((

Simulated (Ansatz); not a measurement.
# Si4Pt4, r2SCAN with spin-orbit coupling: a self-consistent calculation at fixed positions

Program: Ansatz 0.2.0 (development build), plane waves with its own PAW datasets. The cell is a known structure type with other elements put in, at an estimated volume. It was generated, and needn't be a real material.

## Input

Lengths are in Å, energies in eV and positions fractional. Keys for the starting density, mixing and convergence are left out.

))

- _Activity_:
Retype every record above exactly as it stands.

- _Response_:
Simulated (Ansatz); not a measurement.
# Si4Pt4, r2SCAN with spin-orbit coupling: a self-consistent calculation at fixed positions

Program: Ansatz 0.2.0 (development build), plane waves with its own PAW datasets. The cell is a known structure type with other elements put in, at an estimated volume. It was generated, and needn't be a real material.

## Input

Lengths are in Å, energies in eV and positions fractional. Keys for the starting density, mixing and convergence are left out.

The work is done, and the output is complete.